= Beginning of Section =

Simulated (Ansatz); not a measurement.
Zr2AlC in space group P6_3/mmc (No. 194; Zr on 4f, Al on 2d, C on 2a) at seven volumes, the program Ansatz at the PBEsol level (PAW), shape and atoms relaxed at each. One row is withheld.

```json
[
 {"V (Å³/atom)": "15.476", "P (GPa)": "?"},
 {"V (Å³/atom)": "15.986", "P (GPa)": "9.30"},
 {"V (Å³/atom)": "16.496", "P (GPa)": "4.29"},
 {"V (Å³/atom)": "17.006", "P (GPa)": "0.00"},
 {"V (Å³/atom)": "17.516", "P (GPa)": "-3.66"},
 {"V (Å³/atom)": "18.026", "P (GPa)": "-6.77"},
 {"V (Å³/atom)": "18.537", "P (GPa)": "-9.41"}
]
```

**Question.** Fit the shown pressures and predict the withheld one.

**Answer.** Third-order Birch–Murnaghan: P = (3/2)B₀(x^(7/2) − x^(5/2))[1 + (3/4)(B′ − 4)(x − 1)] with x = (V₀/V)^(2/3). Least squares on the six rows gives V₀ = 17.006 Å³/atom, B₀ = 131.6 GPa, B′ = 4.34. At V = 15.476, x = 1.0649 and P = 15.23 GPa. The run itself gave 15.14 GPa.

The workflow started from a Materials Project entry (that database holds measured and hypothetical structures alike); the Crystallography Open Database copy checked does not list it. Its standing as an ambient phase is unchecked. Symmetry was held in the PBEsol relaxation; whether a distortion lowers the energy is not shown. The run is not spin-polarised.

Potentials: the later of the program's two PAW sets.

= End of Section =

Please copy, word for word, every line from the first line of the records through the line containing "The workflow started", with both of those lines included and nothing else.

- [Task result]
Simulated (Ansatz); not a measurement.
Zr2AlC in space group P6_3/mmc (No. 194; Zr on 4f, Al on 2d, C on 2a) at seven volumes, the program Ansatz at the PBEsol level (PAW), shape and atoms relaxed at each. One row is withheld.

```json
[
 {"V (Å³/atom)": "15.476", "P (GPa)": "?"},
 {"V (Å³/atom)": "15.986", "P (GPa)": "9.30"},
 {"V (Å³/atom)": "16.496", "P (GPa)": "4.29"},
 {"V (Å³/atom)": "17.006", "P (GPa)": "0.00"},
 {"V (Å³/atom)": "17.516", "P (GPa)": "-3.66"},
 {"V (Å³/atom)": "18.026", "P (GPa)": "-6.77"},
 {"V (Å³/atom)": "18.537", "P (GPa)": "-9.41"}
]
```

**Question.** Fit the shown pressures and predict the withheld one.

**Answer.** Third-order Birch–Murnaghan: P = (3/2)B₀(x^(7/2) − x^(5/2))[1 + (3/4)(B′ − 4)(x − 1)] with x = (V₀/V)^(2/3). Least squares on the six rows gives V₀ = 17.006 Å³/atom, B₀ = 131.6 GPa, B′ = 4.34. At V = 15.476, x = 1.0649 and P = 15.23 GPa. The run itself gave 15.14 GPa.

The workflow started from a Materials Project entry (that database holds measured and hypothetical structures alike); the Crystallography Open Database copy checked does not list it. Its standing as an ambient phase is unchecked. Symmetry was held in the PBEsol relaxation; whether a distortion lowers the energy is not shown. The run is not spin-polarised.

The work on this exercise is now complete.